-- Opening Marker --

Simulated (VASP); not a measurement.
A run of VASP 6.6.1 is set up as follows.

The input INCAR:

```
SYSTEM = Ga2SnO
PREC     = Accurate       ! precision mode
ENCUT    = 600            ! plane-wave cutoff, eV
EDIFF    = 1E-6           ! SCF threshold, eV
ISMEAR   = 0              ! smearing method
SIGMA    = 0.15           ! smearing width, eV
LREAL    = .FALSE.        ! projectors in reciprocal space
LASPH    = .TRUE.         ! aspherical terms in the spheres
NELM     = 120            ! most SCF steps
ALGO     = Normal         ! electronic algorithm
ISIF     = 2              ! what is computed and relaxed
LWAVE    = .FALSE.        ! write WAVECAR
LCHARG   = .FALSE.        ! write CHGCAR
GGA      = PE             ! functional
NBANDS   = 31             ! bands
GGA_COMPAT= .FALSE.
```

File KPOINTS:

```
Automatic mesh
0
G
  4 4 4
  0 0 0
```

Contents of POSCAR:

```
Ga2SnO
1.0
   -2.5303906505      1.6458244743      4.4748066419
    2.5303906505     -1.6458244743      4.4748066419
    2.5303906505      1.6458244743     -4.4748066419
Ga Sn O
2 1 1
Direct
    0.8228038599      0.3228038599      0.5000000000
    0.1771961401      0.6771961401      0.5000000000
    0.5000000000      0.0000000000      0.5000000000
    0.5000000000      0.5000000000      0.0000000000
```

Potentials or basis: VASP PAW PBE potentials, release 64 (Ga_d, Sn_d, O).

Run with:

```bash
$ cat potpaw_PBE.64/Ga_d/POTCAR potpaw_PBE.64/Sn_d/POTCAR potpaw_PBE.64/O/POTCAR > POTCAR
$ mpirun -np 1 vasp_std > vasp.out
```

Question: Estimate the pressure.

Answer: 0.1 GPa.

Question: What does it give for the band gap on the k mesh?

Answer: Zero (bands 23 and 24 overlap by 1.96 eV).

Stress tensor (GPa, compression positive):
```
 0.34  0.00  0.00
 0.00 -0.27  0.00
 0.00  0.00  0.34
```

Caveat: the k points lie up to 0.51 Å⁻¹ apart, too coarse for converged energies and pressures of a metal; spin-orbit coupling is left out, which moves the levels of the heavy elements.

-- Closing Marker --

Needed here are the exact lines from the start of the material through the line that contains "Potentials or basis: VASP", and no others.

◆ **Answer section**:
Simulated (VASP); not a measurement.
A run of VASP 6.6.1 is set up as follows.

The input INCAR:

```
SYSTEM = Ga2SnO
PREC     = Accurate       ! precision mode
ENCUT    = 600            ! plane-wave cutoff, eV
EDIFF    = 1E-6           ! SCF threshold, eV
ISMEAR   = 0              ! smearing method
SIGMA    = 0.15           ! smearing width, eV
LREAL    = .FALSE.        ! projectors in reciprocal space
LASPH    = .TRUE.         ! aspherical terms in the spheres
NELM     = 120            ! most SCF steps
ALGO     = Normal         ! electronic algorithm
ISIF     = 2              ! what is computed and relaxed
LWAVE    = .FALSE.        ! write WAVECAR
LCHARG   = .FALSE.        ! write CHGCAR
GGA      = PE             ! functional
NBANDS   = 31             ! bands
GGA_COMPAT= .FALSE.
```

File KPOINTS:

```
Automatic mesh
0
G
  4 4 4
  0 0 0
```

Contents of POSCAR:

```
Ga2SnO
1.0
   -2.5303906505      1.6458244743      4.4748066419
    2.5303906505     -1.6458244743      4.4748066419
    2.5303906505      1.6458244743     -4.4748066419
Ga Sn O
2 1 1
Direct
    0.8228038599      0.3228038599      0.5000000000
    0.1771961401      0.6771961401      0.5000000000
    0.5000000000      0.0000000000      0.5000000000
    0.5000000000      0.5000000000      0.0000000000
```

Potentials or basis: VASP PAW PBE potentials, release 64 (Ga_d, Sn_d, O).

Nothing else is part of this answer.